====

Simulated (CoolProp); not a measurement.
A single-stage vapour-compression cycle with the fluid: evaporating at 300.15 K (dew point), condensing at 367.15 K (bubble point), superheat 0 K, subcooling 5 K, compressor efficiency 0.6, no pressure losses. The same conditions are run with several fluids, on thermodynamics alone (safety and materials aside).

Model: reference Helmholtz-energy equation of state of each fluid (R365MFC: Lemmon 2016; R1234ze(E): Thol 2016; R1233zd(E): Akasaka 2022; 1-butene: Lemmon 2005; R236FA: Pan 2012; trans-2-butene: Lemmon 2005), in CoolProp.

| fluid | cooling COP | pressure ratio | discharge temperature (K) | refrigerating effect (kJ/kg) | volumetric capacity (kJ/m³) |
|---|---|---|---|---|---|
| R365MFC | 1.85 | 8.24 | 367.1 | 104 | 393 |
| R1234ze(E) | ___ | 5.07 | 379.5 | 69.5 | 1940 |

====

BRIEF: Quote the records from their first line to the line with "A single-stage vapour-compression", inclusive, without adding or dropping anything.

EXERCISE SOLUTION:
Simulated (CoolProp); not a measurement.
A single-stage vapour-compression cycle with the fluid: evaporating at 300.15 K (dew point), condensing at 367.15 K (bubble point), superheat 0 K, subcooling 5 K, compressor efficiency 0.6, no pressure losses. The same conditions are run with several fluids, on thermodynamics alone (safety and materials aside).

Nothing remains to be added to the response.